**Work instruction**. Below is the data. Give it again, complete and exact.

[Opening Stored data section]

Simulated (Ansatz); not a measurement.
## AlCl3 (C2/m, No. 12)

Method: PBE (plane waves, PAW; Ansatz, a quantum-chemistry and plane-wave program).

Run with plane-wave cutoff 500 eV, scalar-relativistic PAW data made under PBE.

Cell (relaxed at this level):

[Closing Stored data section]

**Written solution**.
Simulated (Ansatz); not a measurement.
## AlCl3 (C2/m, No. 12)

Method: PBE (plane waves, PAW; Ansatz, a quantum-chemistry and plane-wave program).

Run with plane-wave cutoff 500 eV, scalar-relativistic PAW data made under PBE.

Cell (relaxed at this level):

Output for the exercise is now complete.